**Task item:**
Reproduce exactly, and only, the lines running from the start of the entries below to the line containing "the atoms go?".

**Raw data:**
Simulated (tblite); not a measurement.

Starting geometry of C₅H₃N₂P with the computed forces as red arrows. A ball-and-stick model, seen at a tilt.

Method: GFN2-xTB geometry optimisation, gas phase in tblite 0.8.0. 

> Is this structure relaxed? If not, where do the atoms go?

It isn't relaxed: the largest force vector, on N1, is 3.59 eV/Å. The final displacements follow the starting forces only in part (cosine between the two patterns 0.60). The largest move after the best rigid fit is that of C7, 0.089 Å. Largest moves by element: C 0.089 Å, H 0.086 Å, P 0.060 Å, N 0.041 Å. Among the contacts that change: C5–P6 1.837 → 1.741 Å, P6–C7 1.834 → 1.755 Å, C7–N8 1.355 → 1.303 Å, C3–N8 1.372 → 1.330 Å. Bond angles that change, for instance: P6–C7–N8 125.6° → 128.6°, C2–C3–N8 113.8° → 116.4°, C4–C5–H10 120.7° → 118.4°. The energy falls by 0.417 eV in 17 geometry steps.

**Written reply:**
Simulated (tblite); not a measurement.

Starting geometry of C₅H₃N₂P with the computed forces as red arrows. A ball-and-stick model, seen at a tilt.

Method: GFN2-xTB geometry optimisation, gas phase in tblite 0.8.0. 

> Is this structure relaxed? If not, where do the atoms go?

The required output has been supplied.